Data provided:
..........

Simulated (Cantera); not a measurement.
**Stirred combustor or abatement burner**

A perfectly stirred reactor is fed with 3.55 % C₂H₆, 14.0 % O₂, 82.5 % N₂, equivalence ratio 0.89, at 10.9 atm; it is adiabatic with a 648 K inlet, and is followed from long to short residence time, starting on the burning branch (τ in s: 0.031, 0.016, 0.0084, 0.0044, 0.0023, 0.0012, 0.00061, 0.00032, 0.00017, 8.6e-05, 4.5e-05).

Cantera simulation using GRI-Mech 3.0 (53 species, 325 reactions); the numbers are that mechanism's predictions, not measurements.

..........

Task item:
In exact wording, restate the lines of the data above from the first through the one holding "or abatement burner**", and stop after that line.

Exercise response:
Simulated (Cantera); not a measurement.
**Stirred combustor or abatement burner**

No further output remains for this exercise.